> REQUIRED ACTION
From the first line of the data below, copy each line up to the one containing "What is the", and include that line too.

______

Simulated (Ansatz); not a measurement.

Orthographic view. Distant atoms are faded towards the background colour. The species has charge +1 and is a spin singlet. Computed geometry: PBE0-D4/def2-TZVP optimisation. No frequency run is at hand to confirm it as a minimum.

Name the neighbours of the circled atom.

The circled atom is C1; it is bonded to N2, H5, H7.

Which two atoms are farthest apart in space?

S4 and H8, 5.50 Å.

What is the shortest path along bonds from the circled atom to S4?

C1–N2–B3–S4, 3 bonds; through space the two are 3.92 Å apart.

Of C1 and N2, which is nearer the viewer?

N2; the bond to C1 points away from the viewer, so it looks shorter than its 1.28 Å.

______

> EXERCISE RESULT
Simulated (Ansatz); not a measurement.

Orthographic view. Distant atoms are faded towards the background colour. The species has charge +1 and is a spin singlet. Computed geometry: PBE0-D4/def2-TZVP optimisation. No frequency run is at hand to confirm it as a minimum.

Name the neighbours of the circled atom.

The circled atom is C1; it is bonded to N2, H5, H7.

Which two atoms are farthest apart in space?

S4 and H8, 5.50 Å.

What is the shortest path along bonds from the circled atom to S4?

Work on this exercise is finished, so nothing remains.